Action item —
Each line from the start of the records through the line containing "One choice in" is to be transcribed exactly, and no other line is to be included.

Material provided —
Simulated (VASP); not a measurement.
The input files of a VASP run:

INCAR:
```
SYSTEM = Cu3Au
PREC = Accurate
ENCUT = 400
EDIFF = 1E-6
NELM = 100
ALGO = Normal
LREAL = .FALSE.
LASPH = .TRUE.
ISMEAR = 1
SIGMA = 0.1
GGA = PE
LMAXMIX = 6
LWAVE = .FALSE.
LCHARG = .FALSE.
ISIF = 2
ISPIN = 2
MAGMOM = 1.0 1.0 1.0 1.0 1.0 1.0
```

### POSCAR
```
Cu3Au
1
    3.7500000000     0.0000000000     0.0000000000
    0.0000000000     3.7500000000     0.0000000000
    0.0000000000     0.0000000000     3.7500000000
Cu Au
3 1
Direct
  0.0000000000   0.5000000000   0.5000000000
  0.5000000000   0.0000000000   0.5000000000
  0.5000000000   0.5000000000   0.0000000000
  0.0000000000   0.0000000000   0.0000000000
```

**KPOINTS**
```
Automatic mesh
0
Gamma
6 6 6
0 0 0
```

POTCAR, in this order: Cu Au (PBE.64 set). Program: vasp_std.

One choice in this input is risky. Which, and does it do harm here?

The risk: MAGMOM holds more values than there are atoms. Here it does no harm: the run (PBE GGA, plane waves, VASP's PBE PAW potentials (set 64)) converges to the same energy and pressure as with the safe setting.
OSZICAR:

Written reply —
Simulated (VASP); not a measurement.
The input files of a VASP run:

INCAR:
```
SYSTEM = Cu3Au
PREC = Accurate
ENCUT = 400
EDIFF = 1E-6
NELM = 100
ALGO = Normal
LREAL = .FALSE.
LASPH = .TRUE.
ISMEAR = 1
SIGMA = 0.1
GGA = PE
LMAXMIX = 6
LWAVE = .FALSE.
LCHARG = .FALSE.
ISIF = 2
ISPIN = 2
MAGMOM = 1.0 1.0 1.0 1.0 1.0 1.0
```

### POSCAR
```
Cu3Au
1
    3.7500000000     0.0000000000     0.0000000000
    0.0000000000     3.7500000000     0.0000000000
    0.0000000000     0.0000000000     3.7500000000
Cu Au
3 1
Direct
  0.0000000000   0.5000000000   0.5000000000
  0.5000000000   0.0000000000   0.5000000000
  0.5000000000   0.5000000000   0.0000000000
  0.0000000000   0.0000000000   0.0000000000
```

**KPOINTS**
```
Automatic mesh
0
Gamma
6 6 6
0 0 0
```

POTCAR, in this order: Cu Au (PBE.64 set). Program: vasp_std.

One choice in this input is risky. Which, and does it do harm here?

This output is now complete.